# [Assigned task]
Would you return, word for word, the lines of the data below from the line with "FNOSi (SMILES [O-][N+]#[Si]F)" through the line with "- The unpaired", and no others?

--- START ---

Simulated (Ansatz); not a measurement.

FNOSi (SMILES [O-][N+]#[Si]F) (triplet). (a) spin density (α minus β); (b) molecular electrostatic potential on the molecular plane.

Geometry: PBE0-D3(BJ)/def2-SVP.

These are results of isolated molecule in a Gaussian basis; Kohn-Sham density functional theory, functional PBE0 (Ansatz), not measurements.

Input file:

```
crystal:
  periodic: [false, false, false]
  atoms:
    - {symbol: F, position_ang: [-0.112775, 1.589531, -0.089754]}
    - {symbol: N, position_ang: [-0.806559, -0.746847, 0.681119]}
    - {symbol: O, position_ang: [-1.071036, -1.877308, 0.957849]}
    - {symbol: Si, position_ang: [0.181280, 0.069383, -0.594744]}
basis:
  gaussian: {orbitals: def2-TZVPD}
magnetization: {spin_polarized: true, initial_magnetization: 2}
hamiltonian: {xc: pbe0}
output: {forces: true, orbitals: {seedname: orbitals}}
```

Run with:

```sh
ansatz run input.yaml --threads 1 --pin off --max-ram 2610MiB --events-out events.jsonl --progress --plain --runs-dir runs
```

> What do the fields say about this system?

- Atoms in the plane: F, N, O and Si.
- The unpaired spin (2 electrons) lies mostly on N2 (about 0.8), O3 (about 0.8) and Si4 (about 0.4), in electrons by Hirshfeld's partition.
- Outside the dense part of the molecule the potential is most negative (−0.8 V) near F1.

--- END ---

# [Solution]
FNOSi (SMILES [O-][N+]#[Si]F) (triplet). (a) spin density (α minus β); (b) molecular electrostatic potential on the molecular plane.

Geometry: PBE0-D3(BJ)/def2-SVP.

These are results of isolated molecule in a Gaussian basis; Kohn-Sham density functional theory, functional PBE0 (Ansatz), not measurements.

Input file:

```
crystal:
  periodic: [false, false, false]
  atoms:
    - {symbol: F, position_ang: [-0.112775, 1.589531, -0.089754]}
    - {symbol: N, position_ang: [-0.806559, -0.746847, 0.681119]}
    - {symbol: O, position_ang: [-1.071036, -1.877308, 0.957849]}
    - {symbol: Si, position_ang: [0.181280, 0.069383, -0.594744]}
basis:
  gaussian: {orbitals: def2-TZVPD}
magnetization: {spin_polarized: true, initial_magnetization: 2}
hamiltonian: {xc: pbe0}
output: {forces: true, orbitals: {seedname: orbitals}}
```

Run with:

```sh
ansatz run input.yaml --threads 1 --pin off --max-ram 2610MiB --events-out events.jsonl --progress --plain --runs-dir runs
```

> What do the fields say about this system?

- Atoms in the plane: F, N, O and Si.
- The unpaired spin (2 electrons) lies mostly on N2 (about 0.8), O3 (about 0.8) and Si4 (about 0.4), in electrons by Hirshfeld's partition.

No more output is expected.